++++ Given entries

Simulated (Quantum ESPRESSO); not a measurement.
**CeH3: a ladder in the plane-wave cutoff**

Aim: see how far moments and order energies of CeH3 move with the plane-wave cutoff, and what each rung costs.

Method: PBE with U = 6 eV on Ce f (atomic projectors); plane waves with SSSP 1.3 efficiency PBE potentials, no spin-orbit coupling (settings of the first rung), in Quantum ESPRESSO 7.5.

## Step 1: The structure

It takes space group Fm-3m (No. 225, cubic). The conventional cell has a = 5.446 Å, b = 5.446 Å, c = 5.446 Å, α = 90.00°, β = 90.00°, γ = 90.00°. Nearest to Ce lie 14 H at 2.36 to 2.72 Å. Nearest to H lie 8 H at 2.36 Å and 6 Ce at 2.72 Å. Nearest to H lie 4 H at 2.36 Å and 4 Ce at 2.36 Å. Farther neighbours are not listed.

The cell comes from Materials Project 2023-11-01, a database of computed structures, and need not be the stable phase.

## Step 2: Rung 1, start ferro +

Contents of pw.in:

++++++++

[Requirement]
Go through the data above and repeat all of it exactly.

[Response area]
Simulated (Quantum ESPRESSO); not a measurement.
**CeH3: a ladder in the plane-wave cutoff**

Aim: see how far moments and order energies of CeH3 move with the plane-wave cutoff, and what each rung costs.

Method: PBE with U = 6 eV on Ce f (atomic projectors); plane waves with SSSP 1.3 efficiency PBE potentials, no spin-orbit coupling (settings of the first rung), in Quantum ESPRESSO 7.5.

## Step 1: The structure

It takes space group Fm-3m (No. 225, cubic). The conventional cell has a = 5.446 Å, b = 5.446 Å, c = 5.446 Å, α = 90.00°, β = 90.00°, γ = 90.00°. Nearest to Ce lie 14 H at 2.36 to 2.72 Å. Nearest to H lie 8 H at 2.36 Å and 6 Ce at 2.72 Å. Nearest to H lie 4 H at 2.36 Å and 4 Ce at 2.36 Å. Farther neighbours are not listed.

The cell comes from Materials Project 2023-11-01, a database of computed structures, and need not be the stable phase.

## Step 2: Rung 1, start ferro +

Contents of pw.in:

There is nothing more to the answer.